━━━━━━━━━━━━━━━━
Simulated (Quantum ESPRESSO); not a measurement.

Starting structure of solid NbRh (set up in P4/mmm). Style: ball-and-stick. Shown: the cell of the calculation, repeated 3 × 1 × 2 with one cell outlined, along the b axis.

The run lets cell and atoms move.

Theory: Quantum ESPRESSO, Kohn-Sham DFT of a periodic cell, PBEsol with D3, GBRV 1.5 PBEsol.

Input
━━━━━━━━━━━━━━━━

**Assignment**
Using the records above, write out exactly the lines between the one holding "Starting structure of" and the one holding "The run lets cell and atoms move.", inclusive; leave everything else out.

**Written answer**
Starting structure of solid NbRh (set up in P4/mmm). Style: ball-and-stick. Shown: the cell of the calculation, repeated 3 × 1 × 2 with one cell outlined, along the b axis.

The run lets cell and atoms move.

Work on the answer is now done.